Supplied information>
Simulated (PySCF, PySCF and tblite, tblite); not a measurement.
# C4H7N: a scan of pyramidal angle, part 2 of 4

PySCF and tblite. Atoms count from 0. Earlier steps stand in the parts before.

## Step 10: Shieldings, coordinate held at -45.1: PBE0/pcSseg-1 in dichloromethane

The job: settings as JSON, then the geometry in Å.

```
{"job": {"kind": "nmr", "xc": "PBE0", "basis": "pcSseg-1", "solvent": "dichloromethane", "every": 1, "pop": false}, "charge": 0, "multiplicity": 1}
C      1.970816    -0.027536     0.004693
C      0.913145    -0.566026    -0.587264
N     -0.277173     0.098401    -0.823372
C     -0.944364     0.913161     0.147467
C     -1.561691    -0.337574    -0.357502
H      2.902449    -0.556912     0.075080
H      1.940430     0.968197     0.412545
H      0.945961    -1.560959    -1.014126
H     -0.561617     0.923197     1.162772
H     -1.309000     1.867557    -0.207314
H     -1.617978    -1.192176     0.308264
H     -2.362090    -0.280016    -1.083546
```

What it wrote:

Exercise>
Please give back the records exactly as written, beginning at the first line and including the line that holds "## Step 10: Shieldings, coordinate" as the last.

Exercise answer>
Simulated (PySCF, PySCF and tblite, tblite); not a measurement.
# C4H7N: a scan of pyramidal angle, part 2 of 4

PySCF and tblite. Atoms count from 0. Earlier steps stand in the parts before.

## Step 10: Shieldings, coordinate held at -45.1: PBE0/pcSseg-1 in dichloromethane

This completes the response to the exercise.